--- RECORDS PROVIDED Enclosed Below ---
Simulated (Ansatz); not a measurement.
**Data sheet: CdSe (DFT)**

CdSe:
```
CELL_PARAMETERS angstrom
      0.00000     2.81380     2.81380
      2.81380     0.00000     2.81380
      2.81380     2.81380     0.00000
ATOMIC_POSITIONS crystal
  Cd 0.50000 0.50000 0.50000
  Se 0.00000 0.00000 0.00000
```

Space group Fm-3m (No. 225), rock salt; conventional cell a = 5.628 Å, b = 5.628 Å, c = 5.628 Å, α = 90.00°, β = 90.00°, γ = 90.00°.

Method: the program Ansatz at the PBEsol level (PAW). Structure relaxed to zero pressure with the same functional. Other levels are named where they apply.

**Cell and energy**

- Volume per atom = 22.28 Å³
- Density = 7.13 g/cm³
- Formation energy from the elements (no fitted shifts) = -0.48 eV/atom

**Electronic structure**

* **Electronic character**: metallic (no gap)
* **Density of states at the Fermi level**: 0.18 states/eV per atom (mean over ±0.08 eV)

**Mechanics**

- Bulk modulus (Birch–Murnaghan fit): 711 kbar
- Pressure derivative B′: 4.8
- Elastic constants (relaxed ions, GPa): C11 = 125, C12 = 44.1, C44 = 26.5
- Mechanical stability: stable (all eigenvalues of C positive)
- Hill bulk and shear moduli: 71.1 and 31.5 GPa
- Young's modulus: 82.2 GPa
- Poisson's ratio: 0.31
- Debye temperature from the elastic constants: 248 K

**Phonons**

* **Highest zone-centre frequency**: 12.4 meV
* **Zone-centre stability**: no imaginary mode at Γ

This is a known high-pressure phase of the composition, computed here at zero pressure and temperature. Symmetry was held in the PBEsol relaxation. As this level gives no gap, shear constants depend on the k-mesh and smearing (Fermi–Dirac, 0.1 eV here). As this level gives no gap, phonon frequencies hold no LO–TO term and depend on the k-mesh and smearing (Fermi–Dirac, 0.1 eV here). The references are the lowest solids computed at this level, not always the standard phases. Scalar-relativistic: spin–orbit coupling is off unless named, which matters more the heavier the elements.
--- End of Enclosed RECORDS PROVIDED ---

**TASK ITEM:** Above are the records; from them, give again exactly the lines from the one containing "- Bulk modulus" to the one containing "- Hill bulk", both lines included, and nothing more.

**EXPECTED ANSWER:**
- Bulk modulus (Birch–Murnaghan fit): 711 kbar
- Pressure derivative B′: 4.8
- Elastic constants (relaxed ions, GPa): C11 = 125, C12 = 44.1, C44 = 26.5
- Mechanical stability: stable (all eigenvalues of C positive)
- Hill bulk and shear moduli: 71.1 and 31.5 GPa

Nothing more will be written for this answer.